» Assigned task: When you reach the records below, output each one exactly.

= = = = =

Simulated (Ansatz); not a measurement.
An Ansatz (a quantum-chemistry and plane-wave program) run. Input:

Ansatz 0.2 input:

= = = = =

» Response area:
Simulated (Ansatz); not a measurement.
An Ansatz (a quantum-chemistry and plane-wave program) run. Input:

Ansatz 0.2 input:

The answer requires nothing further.